• Assigned task:
Copy each of the records exactly; leave nothing out.

• Dataset content:
● ● ● ● ●
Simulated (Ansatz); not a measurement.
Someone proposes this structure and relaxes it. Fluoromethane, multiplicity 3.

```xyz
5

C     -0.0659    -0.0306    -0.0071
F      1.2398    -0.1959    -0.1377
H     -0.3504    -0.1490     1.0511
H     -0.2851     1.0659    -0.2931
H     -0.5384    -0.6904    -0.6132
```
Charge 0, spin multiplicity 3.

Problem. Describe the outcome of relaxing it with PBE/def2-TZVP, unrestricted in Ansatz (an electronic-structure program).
● ● ● ● ●

• Result:
Simulated (Ansatz); not a measurement.
Someone proposes this structure and relaxes it. Fluoromethane, multiplicity 3.

```xyz
5

C     -0.0659    -0.0306    -0.0071
F      1.2398    -0.1959    -0.1377
H     -0.3504    -0.1490     1.0511
H     -0.2851     1.0659    -0.2931
H     -0.5384    -0.6904    -0.6132
```
Charge 0, spin multiplicity 3.

Problem. Describe the outcome of relaxing it with PBE/def2-TZVP, unrestricted in Ansatz (an electronic-structure program).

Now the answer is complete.